■ REQUIREMENT ■
The expected output is a verbatim reprint of the lines from the beginning of the data that follows through the line that contains "Aim: compute the".

** Opening EXCERPTED DATA block **
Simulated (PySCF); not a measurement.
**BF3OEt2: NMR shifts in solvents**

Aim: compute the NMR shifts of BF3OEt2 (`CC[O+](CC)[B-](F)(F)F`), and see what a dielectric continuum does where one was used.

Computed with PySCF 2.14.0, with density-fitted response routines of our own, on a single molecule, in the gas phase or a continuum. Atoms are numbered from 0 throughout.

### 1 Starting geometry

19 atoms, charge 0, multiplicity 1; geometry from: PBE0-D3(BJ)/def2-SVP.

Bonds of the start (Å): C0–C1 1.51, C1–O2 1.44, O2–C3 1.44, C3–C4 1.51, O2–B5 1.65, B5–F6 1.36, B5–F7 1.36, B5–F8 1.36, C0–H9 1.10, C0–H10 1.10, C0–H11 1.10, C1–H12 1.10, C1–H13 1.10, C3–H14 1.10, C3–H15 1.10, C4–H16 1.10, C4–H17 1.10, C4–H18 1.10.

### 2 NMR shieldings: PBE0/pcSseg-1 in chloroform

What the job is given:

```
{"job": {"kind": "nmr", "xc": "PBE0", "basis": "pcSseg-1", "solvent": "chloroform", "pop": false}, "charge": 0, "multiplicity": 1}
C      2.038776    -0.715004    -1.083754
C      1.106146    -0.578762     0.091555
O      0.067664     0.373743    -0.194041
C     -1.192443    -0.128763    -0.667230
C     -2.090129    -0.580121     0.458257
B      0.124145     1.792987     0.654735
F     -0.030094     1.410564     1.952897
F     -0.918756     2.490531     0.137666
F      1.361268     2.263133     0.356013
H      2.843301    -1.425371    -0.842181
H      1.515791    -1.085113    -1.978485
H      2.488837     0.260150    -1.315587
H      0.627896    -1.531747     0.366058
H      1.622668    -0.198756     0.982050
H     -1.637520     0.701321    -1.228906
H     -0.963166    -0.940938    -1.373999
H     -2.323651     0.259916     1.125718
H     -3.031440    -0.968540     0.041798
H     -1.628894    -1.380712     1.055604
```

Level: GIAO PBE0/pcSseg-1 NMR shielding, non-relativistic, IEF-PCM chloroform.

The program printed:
** Closing EXCERPTED DATA block **

■ YOUR SOLUTION ■
Simulated (PySCF); not a measurement.
**BF3OEt2: NMR shifts in solvents**

Aim: compute the NMR shifts of BF3OEt2 (`CC[O+](CC)[B-](F)(F)F`), and see what a dielectric continuum does where one was used.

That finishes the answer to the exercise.